> _Work item_:
In the entries below, find the line with "or steps) |" and the line with "analysis script |". Return those two lines and all lines between them, exactly.

Record set START
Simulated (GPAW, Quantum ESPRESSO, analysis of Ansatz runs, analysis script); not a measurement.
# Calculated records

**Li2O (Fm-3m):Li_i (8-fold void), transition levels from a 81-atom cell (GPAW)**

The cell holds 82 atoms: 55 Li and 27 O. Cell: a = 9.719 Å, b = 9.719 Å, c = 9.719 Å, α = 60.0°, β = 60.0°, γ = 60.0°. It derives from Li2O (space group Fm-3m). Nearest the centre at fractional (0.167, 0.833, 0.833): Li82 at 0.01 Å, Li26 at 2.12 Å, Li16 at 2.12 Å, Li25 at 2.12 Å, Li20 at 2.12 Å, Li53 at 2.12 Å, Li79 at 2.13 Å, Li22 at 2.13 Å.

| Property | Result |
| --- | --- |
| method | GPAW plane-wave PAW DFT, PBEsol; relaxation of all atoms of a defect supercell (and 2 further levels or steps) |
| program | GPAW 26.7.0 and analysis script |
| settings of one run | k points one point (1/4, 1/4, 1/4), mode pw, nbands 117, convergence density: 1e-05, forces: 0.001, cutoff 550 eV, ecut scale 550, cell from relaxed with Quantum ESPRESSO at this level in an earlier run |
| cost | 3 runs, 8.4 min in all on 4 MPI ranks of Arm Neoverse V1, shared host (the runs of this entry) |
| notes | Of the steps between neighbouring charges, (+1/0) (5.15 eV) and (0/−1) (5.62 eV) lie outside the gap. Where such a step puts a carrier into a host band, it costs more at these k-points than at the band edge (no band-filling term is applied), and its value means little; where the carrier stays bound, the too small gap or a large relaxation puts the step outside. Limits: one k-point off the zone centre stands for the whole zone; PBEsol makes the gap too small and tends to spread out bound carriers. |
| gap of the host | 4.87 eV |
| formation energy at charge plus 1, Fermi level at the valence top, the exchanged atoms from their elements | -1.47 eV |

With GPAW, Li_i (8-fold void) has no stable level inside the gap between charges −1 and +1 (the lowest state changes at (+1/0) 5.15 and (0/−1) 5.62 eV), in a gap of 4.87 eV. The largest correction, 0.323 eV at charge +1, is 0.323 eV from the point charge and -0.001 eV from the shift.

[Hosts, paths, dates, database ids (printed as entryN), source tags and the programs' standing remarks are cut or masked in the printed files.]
Record set END

> _Written reply_:
| method | GPAW plane-wave PAW DFT, PBEsol; relaxation of all atoms of a defect supercell (and 2 further levels or steps) |
| program | GPAW 26.7.0 and analysis script |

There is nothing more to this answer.